▸ Data
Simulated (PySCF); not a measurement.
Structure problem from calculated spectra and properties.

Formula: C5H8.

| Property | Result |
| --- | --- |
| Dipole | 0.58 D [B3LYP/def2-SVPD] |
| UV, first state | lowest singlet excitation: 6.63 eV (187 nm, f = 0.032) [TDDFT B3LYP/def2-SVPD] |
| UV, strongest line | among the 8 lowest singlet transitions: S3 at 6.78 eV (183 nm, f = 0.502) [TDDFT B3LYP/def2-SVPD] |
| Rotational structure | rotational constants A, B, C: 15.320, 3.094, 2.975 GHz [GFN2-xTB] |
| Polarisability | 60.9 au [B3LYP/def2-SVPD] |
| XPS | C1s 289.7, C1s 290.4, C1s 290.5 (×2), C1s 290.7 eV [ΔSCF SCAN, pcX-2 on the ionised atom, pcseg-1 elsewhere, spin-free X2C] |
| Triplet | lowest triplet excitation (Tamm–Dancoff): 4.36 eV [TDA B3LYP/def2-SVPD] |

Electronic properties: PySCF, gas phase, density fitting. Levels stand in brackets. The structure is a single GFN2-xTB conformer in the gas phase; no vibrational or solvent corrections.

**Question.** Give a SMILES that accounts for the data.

▸ Brief
Would you print each line of the material exactly?

▸ Task solution
Simulated (PySCF); not a measurement.
Structure problem from calculated spectra and properties.

Formula: C5H8.

| Property | Result |
| --- | --- |
| Dipole | 0.58 D [B3LYP/def2-SVPD] |
| UV, first state | lowest singlet excitation: 6.63 eV (187 nm, f = 0.032) [TDDFT B3LYP/def2-SVPD] |
| UV, strongest line | among the 8 lowest singlet transitions: S3 at 6.78 eV (183 nm, f = 0.502) [TDDFT B3LYP/def2-SVPD] |
| Rotational structure | rotational constants A, B, C: 15.320, 3.094, 2.975 GHz [GFN2-xTB] |
| Polarisability | 60.9 au [B3LYP/def2-SVPD] |
| XPS | C1s 289.7, C1s 290.4, C1s 290.5 (×2), C1s 290.7 eV [ΔSCF SCAN, pcX-2 on the ionised atom, pcseg-1 elsewhere, spin-free X2C] |
| Triplet | lowest triplet excitation (Tamm–Dancoff): 4.36 eV [TDA B3LYP/def2-SVPD] |

Electronic properties: PySCF, gas phase, density fitting. Levels stand in brackets. The structure is a single GFN2-xTB conformer in the gas phase; no vibrational or solvent corrections.

**Question.** Give a SMILES that accounts for the data.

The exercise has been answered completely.